* _DATASET EXCERPTS_
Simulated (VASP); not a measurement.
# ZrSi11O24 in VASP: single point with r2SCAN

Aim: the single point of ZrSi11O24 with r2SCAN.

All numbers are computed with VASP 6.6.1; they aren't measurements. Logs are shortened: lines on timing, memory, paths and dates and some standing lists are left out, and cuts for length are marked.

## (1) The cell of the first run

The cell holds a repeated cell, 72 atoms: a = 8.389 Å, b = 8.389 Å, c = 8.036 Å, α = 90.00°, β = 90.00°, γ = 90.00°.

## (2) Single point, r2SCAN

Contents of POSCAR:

* _ACTIVITY_
Reproduce word for word the material above, starting with the line that has "The cell holds" and stopping after the line that has "## (2) Single point, r2SCAN".

* _RESPONSE AREA_
The cell holds a repeated cell, 72 atoms: a = 8.389 Å, b = 8.389 Å, c = 8.036 Å, α = 90.00°, β = 90.00°, γ = 90.00°.

## (2) Single point, r2SCAN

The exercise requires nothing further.